•••
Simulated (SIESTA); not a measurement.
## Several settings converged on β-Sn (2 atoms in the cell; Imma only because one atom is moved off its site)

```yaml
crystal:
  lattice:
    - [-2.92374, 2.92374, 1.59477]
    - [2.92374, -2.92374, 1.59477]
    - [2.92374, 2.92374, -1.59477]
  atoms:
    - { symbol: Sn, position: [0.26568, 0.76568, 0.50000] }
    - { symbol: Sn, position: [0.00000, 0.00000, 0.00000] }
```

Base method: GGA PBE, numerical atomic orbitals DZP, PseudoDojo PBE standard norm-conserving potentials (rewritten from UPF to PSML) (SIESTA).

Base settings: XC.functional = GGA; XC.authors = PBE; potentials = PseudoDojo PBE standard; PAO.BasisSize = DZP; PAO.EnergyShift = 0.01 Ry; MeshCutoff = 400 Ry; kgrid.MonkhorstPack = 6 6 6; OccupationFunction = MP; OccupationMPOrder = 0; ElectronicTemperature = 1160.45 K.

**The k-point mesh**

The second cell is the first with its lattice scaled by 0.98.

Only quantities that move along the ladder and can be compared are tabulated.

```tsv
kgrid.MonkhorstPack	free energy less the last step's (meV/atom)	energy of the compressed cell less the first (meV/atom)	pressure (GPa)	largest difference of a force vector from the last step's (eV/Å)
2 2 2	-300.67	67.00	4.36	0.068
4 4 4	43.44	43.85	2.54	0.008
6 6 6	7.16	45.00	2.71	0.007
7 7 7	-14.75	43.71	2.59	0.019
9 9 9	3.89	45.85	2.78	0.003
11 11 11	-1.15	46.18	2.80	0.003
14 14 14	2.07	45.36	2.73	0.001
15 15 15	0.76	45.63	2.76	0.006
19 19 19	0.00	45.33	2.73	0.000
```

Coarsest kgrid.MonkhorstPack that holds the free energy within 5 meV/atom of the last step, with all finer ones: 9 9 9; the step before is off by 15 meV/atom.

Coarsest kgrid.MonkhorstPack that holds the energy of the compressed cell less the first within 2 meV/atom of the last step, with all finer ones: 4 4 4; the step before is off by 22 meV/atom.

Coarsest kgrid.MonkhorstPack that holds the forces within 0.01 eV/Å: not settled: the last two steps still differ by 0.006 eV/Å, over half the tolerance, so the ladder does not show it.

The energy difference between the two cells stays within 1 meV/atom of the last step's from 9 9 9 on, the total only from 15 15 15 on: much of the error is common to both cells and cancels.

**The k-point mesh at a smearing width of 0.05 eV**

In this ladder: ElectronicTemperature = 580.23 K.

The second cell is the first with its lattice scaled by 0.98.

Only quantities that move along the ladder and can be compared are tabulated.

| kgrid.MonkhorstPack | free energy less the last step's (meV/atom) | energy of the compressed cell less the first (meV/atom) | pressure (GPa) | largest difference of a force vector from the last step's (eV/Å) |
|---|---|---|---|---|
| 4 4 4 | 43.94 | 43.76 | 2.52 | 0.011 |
•••

→ **ACTIVITY**:
Print, please, the lines from the first line of the material through the line that contains "Base method: GGA", exactly as written and with nothing added.

→ **SOLUTION**:
Simulated (SIESTA); not a measurement.
## Several settings converged on β-Sn (2 atoms in the cell; Imma only because one atom is moved off its site)

```yaml
crystal:
  lattice:
    - [-2.92374, 2.92374, 1.59477]
    - [2.92374, -2.92374, 1.59477]
    - [2.92374, 2.92374, -1.59477]
  atoms:
    - { symbol: Sn, position: [0.26568, 0.76568, 0.50000] }
    - { symbol: Sn, position: [0.00000, 0.00000, 0.00000] }
```

Base method: GGA PBE, numerical atomic orbitals DZP, PseudoDojo PBE standard norm-conserving potentials (rewritten from UPF to PSML) (SIESTA).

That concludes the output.